● Work instruction:
The answer must be the complete listing, reproduced exactly.

※ ※ ※

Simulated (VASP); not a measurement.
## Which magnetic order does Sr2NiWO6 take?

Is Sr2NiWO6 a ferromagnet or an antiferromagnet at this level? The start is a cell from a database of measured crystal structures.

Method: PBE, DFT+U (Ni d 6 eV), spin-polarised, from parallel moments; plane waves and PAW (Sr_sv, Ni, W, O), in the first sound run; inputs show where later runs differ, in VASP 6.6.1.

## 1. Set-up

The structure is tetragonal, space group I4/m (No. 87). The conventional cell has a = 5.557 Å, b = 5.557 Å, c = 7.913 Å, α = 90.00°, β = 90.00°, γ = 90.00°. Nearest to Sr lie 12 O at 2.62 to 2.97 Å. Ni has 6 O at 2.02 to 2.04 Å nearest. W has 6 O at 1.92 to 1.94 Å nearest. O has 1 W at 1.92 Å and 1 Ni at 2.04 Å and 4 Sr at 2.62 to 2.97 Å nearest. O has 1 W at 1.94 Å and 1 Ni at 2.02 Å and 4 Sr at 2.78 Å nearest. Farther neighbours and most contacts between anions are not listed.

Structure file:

※ ※ ※

● Written reply:
Simulated (VASP); not a measurement.
## Which magnetic order does Sr2NiWO6 take?

Is Sr2NiWO6 a ferromagnet or an antiferromagnet at this level? The start is a cell from a database of measured crystal structures.

Method: PBE, DFT+U (Ni d 6 eV), spin-polarised, from parallel moments; plane waves and PAW (Sr_sv, Ni, W, O), in the first sound run; inputs show where later runs differ, in VASP 6.6.1.

## 1. Set-up

The structure is tetragonal, space group I4/m (No. 87). The conventional cell has a = 5.557 Å, b = 5.557 Å, c = 7.913 Å, α = 90.00°, β = 90.00°, γ = 90.00°. Nearest to Sr lie 12 O at 2.62 to 2.97 Å. Ni has 6 O at 2.02 to 2.04 Å nearest. W has 6 O at 1.92 to 1.94 Å nearest. O has 1 W at 1.92 Å and 1 Ni at 2.04 Å and 4 Sr at 2.62 to 2.97 Å nearest. O has 1 W at 1.94 Å and 1 Ni at 2.02 Å and 4 Sr at 2.78 Å nearest. Farther neighbours and most contacts between anions are not listed.

Structure file:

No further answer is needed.